## Recorded data
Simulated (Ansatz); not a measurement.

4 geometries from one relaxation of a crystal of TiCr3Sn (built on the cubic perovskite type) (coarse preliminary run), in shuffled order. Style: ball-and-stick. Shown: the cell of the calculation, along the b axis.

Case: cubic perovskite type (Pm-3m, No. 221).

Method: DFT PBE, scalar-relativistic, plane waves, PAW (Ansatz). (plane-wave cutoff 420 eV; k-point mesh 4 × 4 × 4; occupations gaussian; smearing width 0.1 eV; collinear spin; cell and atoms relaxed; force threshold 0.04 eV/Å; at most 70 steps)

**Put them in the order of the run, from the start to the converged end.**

## Requirement
The required answer is the exact run of lines above starting at the line with "4 geometries from" and ending at the line with "Method: DFT PBE, scalar-relativistic, plane", with both ends present.

## Task response
4 geometries from one relaxation of a crystal of TiCr3Sn (built on the cubic perovskite type) (coarse preliminary run), in shuffled order. Style: ball-and-stick. Shown: the cell of the calculation, along the b axis.

Case: cubic perovskite type (Pm-3m, No. 221).

Method: DFT PBE, scalar-relativistic, plane waves, PAW (Ansatz). (plane-wave cutoff 420 eV; k-point mesh 4 × 4 × 4; occupations gaussian; smearing width 0.1 eV; collinear spin; cell and atoms relaxed; force threshold 0.04 eV/Å; at most 70 steps)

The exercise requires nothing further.